ACTIVITY: Nothing but the lines from the start of the records below through the line that has "### 1 The molecule" should appear, each exactly as given.

THE DATA:
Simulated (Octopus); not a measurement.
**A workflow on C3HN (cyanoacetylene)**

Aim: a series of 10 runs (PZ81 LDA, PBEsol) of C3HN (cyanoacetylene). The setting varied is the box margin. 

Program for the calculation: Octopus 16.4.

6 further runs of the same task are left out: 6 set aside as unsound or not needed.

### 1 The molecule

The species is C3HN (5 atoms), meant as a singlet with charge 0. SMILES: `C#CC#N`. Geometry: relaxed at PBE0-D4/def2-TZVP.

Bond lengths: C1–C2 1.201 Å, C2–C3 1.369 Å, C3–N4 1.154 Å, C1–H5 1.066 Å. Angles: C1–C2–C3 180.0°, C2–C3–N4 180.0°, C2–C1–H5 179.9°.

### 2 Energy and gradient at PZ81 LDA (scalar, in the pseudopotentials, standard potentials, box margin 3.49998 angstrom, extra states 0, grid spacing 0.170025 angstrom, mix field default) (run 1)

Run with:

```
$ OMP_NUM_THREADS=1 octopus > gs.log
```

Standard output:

EXERCISE RESULT:
Simulated (Octopus); not a measurement.
**A workflow on C3HN (cyanoacetylene)**

Aim: a series of 10 runs (PZ81 LDA, PBEsol) of C3HN (cyanoacetylene). The setting varied is the box margin. 

Program for the calculation: Octopus 16.4.

6 further runs of the same task are left out: 6 set aside as unsound or not needed.

### 1 The molecule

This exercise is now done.